(Beginning of Extracted entries)
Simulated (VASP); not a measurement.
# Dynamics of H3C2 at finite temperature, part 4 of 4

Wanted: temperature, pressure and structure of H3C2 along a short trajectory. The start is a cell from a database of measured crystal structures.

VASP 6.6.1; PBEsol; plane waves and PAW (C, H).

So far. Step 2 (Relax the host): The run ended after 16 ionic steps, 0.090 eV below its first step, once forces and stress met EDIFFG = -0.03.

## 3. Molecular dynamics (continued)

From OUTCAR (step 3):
(End of Extracted entries)

The first line of the records and every line down to the line with "## 3. Molecular dynamics (continued)" must be quoted exactly; leave out all else.

Written response
Simulated (VASP); not a measurement.
# Dynamics of H3C2 at finite temperature, part 4 of 4

Wanted: temperature, pressure and structure of H3C2 along a short trajectory. The start is a cell from a database of measured crystal structures.

VASP 6.6.1; PBEsol; plane waves and PAW (C, H).

So far. Step 2 (Relax the host): The run ended after 16 ionic steps, 0.090 eV below its first step, once forces and stress met EDIFFG = -0.03.

## 3. Molecular dynamics (continued)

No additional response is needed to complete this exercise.